Write out the whole listing exactly.

START Entries supplied
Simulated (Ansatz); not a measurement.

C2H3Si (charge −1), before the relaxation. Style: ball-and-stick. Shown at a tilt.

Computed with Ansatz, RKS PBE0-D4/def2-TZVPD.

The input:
END Entries supplied

Written reply
Simulated (Ansatz); not a measurement.

C2H3Si (charge −1), before the relaxation. Style: ball-and-stick. Shown at a tilt.

Computed with Ansatz, RKS PBE0-D4/def2-TZVPD.

The input:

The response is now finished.